Required action:
In the listing below, print exactly the lines between the line holding "Reference cell: an" and the line holding "No dispersion correction", inclusive, and no more.

Record excerpts:
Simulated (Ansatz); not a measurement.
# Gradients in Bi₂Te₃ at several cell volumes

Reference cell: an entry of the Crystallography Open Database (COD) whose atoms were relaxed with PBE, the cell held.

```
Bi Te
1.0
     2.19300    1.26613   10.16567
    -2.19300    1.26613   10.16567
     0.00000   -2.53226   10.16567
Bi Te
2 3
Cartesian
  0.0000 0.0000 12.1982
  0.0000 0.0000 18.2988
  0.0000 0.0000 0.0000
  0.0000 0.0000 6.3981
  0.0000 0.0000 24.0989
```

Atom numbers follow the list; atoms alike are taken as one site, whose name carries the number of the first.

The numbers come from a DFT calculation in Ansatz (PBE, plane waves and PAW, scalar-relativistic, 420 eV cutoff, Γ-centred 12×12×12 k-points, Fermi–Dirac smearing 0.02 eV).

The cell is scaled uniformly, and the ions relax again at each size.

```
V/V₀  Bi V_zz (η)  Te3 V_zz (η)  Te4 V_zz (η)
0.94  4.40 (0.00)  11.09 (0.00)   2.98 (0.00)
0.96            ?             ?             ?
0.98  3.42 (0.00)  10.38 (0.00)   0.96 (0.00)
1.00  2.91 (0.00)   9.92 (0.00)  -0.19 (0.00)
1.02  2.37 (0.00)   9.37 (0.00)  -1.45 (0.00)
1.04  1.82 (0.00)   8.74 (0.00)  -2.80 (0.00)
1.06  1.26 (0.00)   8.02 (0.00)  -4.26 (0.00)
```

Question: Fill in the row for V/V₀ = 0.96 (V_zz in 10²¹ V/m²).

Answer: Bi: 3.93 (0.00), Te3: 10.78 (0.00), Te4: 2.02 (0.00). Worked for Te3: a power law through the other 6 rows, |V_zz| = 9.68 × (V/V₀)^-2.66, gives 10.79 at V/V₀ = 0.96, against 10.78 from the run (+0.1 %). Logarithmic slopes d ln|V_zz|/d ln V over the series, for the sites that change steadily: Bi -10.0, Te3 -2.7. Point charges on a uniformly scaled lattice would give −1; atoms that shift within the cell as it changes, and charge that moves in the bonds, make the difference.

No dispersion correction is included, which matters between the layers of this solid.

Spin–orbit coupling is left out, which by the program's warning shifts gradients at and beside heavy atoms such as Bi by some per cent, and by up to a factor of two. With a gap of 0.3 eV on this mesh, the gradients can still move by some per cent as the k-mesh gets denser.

Task solution:
Reference cell: an entry of the Crystallography Open Database (COD) whose atoms were relaxed with PBE, the cell held.

```
Bi Te
1.0
     2.19300    1.26613   10.16567
    -2.19300    1.26613   10.16567
     0.00000   -2.53226   10.16567
Bi Te
2 3
Cartesian
  0.0000 0.0000 12.1982
  0.0000 0.0000 18.2988
  0.0000 0.0000 0.0000
  0.0000 0.0000 6.3981
  0.0000 0.0000 24.0989
```

Atom numbers follow the list; atoms alike are taken as one site, whose name carries the number of the first.

The numbers come from a DFT calculation in Ansatz (PBE, plane waves and PAW, scalar-relativistic, 420 eV cutoff, Γ-centred 12×12×12 k-points, Fermi–Dirac smearing 0.02 eV).

The cell is scaled uniformly, and the ions relax again at each size.

```
V/V₀  Bi V_zz (η)  Te3 V_zz (η)  Te4 V_zz (η)
0.94  4.40 (0.00)  11.09 (0.00)   2.98 (0.00)
0.96            ?             ?             ?
0.98  3.42 (0.00)  10.38 (0.00)   0.96 (0.00)
1.00  2.91 (0.00)   9.92 (0.00)  -0.19 (0.00)
1.02  2.37 (0.00)   9.37 (0.00)  -1.45 (0.00)
1.04  1.82 (0.00)   8.74 (0.00)  -2.80 (0.00)
1.06  1.26 (0.00)   8.02 (0.00)  -4.26 (0.00)
```

Question: Fill in the row for V/V₀ = 0.96 (V_zz in 10²¹ V/m²).

Answer: Bi: 3.93 (0.00), Te3: 10.78 (0.00), Te4: 2.02 (0.00). Worked for Te3: a power law through the other 6 rows, |V_zz| = 9.68 × (V/V₀)^-2.66, gives 10.79 at V/V₀ = 0.96, against 10.78 from the run (+0.1 %). Logarithmic slopes d ln|V_zz|/d ln V over the series, for the sites that change steadily: Bi -10.0, Te3 -2.7. Point charges on a uniformly scaled lattice would give −1; atoms that shift within the cell as it changes, and charge that moves in the bonds, make the difference.

No dispersion correction is included, which matters between the layers of this solid.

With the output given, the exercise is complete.